────────────────────────────────────────

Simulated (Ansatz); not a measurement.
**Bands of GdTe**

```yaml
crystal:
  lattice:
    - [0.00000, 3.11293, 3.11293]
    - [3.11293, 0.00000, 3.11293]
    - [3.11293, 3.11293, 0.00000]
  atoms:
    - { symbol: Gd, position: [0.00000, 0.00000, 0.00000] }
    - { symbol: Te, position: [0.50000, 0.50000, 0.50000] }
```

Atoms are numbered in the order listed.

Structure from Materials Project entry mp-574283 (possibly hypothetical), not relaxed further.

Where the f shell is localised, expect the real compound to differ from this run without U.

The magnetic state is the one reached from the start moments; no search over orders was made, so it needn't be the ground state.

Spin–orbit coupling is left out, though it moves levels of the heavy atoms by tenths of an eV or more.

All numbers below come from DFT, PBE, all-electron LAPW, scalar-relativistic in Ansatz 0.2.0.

────────────────────────────────────────

*Required action:*
Whatever the material above holds, copy it over exactly, line by line.

*Written answer:*
Simulated (Ansatz); not a measurement.
**Bands of GdTe**

```yaml
crystal:
  lattice:
    - [0.00000, 3.11293, 3.11293]
    - [3.11293, 0.00000, 3.11293]
    - [3.11293, 3.11293, 0.00000]
  atoms:
    - { symbol: Gd, position: [0.00000, 0.00000, 0.00000] }
    - { symbol: Te, position: [0.50000, 0.50000, 0.50000] }
```

Atoms are numbered in the order listed.

Structure from Materials Project entry mp-574283 (possibly hypothetical), not relaxed further.

Where the f shell is localised, expect the real compound to differ from this run without U.

The magnetic state is the one reached from the start moments; no search over orders was made, so it needn't be the ground state.

Spin–orbit coupling is left out, though it moves levels of the heavy atoms by tenths of an eV or more.

All numbers below come from DFT, PBE, all-electron LAPW, scalar-relativistic in Ansatz 0.2.0.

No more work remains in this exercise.